▸ WORK TASK: Transcribe the data exactly.

▸ MATERIAL SUPPLIED:
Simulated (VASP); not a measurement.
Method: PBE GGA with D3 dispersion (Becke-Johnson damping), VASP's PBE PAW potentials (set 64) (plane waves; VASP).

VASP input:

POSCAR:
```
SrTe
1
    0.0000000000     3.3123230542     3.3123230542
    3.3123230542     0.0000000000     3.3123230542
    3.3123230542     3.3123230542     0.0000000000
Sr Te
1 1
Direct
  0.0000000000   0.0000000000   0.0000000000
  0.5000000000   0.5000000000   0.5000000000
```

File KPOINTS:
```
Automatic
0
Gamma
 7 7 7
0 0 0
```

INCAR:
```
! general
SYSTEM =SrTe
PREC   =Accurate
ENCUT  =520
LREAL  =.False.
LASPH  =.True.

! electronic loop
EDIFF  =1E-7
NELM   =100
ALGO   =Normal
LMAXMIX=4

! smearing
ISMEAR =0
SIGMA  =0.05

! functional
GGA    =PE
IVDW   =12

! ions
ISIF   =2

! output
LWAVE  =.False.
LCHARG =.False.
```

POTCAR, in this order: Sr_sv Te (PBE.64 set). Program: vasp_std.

▸ TASK SOLUTION:
Simulated (VASP); not a measurement.
Method: PBE GGA with D3 dispersion (Becke-Johnson damping), VASP's PBE PAW potentials (set 64) (plane waves; VASP).

VASP input:

POSCAR:
```
SrTe
1
    0.0000000000     3.3123230542     3.3123230542
    3.3123230542     0.0000000000     3.3123230542
    3.3123230542     3.3123230542     0.0000000000
Sr Te
1 1
Direct
  0.0000000000   0.0000000000   0.0000000000
  0.5000000000   0.5000000000   0.5000000000
```

File KPOINTS:
```
Automatic
0
Gamma
 7 7 7
0 0 0
```

INCAR:
```
! general
SYSTEM =SrTe
PREC   =Accurate
ENCUT  =520
LREAL  =.False.
LASPH  =.True.

! electronic loop
EDIFF  =1E-7
NELM   =100
ALGO   =Normal
LMAXMIX=4

! smearing
ISMEAR =0
SIGMA  =0.05

! functional
GGA    =PE
IVDW   =12

! ions
ISIF   =2

! output
LWAVE  =.False.
LCHARG =.False.
```

POTCAR, in this order: Sr_sv Te (PBE.64 set). Program: vasp_std.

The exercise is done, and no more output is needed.